» **Brief**
From first line to last, give the material again unchanged.

··· Extracted data ···
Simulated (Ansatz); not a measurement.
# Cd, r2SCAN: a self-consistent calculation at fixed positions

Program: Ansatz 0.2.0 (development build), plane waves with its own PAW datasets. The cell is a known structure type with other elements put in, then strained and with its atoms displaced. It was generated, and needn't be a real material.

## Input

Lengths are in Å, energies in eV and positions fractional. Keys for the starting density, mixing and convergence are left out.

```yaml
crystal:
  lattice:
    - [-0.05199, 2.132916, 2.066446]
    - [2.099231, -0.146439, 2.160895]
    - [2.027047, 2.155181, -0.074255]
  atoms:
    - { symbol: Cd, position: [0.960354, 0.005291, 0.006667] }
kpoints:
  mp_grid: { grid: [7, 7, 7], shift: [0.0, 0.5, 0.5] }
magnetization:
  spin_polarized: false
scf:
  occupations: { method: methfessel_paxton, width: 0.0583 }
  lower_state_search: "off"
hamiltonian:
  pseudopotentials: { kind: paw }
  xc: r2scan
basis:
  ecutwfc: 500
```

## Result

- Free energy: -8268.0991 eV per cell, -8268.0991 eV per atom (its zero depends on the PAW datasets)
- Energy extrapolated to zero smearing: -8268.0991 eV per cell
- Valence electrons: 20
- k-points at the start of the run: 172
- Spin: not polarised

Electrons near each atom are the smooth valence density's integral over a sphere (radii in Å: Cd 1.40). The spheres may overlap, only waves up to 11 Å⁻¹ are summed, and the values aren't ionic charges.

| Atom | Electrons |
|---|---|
···

» **Worked solution**
Simulated (Ansatz); not a measurement.
# Cd, r2SCAN: a self-consistent calculation at fixed positions

Program: Ansatz 0.2.0 (development build), plane waves with its own PAW datasets. The cell is a known structure type with other elements put in, then strained and with its atoms displaced. It was generated, and needn't be a real material.

## Input

Lengths are in Å, energies in eV and positions fractional. Keys for the starting density, mixing and convergence are left out.

```yaml
crystal:
  lattice:
    - [-0.05199, 2.132916, 2.066446]
    - [2.099231, -0.146439, 2.160895]
    - [2.027047, 2.155181, -0.074255]
  atoms:
    - { symbol: Cd, position: [0.960354, 0.005291, 0.006667] }
kpoints:
  mp_grid: { grid: [7, 7, 7], shift: [0.0, 0.5, 0.5] }
magnetization:
  spin_polarized: false
scf:
  occupations: { method: methfessel_paxton, width: 0.0583 }
  lower_state_search: "off"
hamiltonian:
  pseudopotentials: { kind: paw }
  xc: r2scan
basis:
  ecutwfc: 500
```

## Result

- Free energy: -8268.0991 eV per cell, -8268.0991 eV per atom (its zero depends on the PAW datasets)
- Energy extrapolated to zero smearing: -8268.0991 eV per cell
- Valence electrons: 20
- k-points at the start of the run: 172
- Spin: not polarised

Electrons near each atom are the smooth valence density's integral over a sphere (radii in Å: Cd 1.40). The spheres may overlap, only waves up to 11 Å⁻¹ are summed, and the values aren't ionic charges.

| Atom | Electrons |
|---|---|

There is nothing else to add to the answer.